* **DATASET EXTRACT**
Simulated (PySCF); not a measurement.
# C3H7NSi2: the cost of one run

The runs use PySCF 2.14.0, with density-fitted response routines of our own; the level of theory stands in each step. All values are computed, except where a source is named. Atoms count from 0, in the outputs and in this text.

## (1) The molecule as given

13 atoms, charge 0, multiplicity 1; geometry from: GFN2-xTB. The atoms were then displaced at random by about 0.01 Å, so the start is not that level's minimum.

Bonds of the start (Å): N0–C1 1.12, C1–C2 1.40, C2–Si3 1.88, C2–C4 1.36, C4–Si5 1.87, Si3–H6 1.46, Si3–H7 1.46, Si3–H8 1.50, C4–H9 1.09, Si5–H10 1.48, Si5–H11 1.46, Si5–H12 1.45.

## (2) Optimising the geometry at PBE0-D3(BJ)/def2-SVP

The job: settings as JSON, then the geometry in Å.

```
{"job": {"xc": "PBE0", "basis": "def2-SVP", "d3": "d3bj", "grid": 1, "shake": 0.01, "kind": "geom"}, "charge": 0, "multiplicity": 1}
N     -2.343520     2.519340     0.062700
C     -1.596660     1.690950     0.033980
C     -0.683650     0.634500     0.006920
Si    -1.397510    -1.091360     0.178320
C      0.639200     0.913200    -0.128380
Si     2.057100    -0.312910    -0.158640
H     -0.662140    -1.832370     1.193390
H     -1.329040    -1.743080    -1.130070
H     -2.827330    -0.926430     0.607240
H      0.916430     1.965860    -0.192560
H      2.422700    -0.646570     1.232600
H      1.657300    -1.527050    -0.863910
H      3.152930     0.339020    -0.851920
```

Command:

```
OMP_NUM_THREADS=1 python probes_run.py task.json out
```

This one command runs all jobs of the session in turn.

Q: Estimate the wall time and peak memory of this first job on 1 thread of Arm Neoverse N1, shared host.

* **WORK REQUEST**
Above are the records. Copy the lines beginning at the one that has "## (2) Optimising" and ending with the one that has "This one command", unchanged.

* **RESPONSE**
## (2) Optimising the geometry at PBE0-D3(BJ)/def2-SVP

The job: settings as JSON, then the geometry in Å.

```
{"job": {"xc": "PBE0", "basis": "def2-SVP", "d3": "d3bj", "grid": 1, "shake": 0.01, "kind": "geom"}, "charge": 0, "multiplicity": 1}
N     -2.343520     2.519340     0.062700
C     -1.596660     1.690950     0.033980
C     -0.683650     0.634500     0.006920
Si    -1.397510    -1.091360     0.178320
C      0.639200     0.913200    -0.128380
Si     2.057100    -0.312910    -0.158640
H     -0.662140    -1.832370     1.193390
H     -1.329040    -1.743080    -1.130070
H     -2.827330    -0.926430     0.607240
H      0.916430     1.965860    -0.192560
H      2.422700    -0.646570     1.232600
H      1.657300    -1.527050    -0.863910
H      3.152930     0.339020    -0.851920
```

Command:

```
OMP_NUM_THREADS=1 python probes_run.py task.json out
```

This one command runs all jobs of the session in turn.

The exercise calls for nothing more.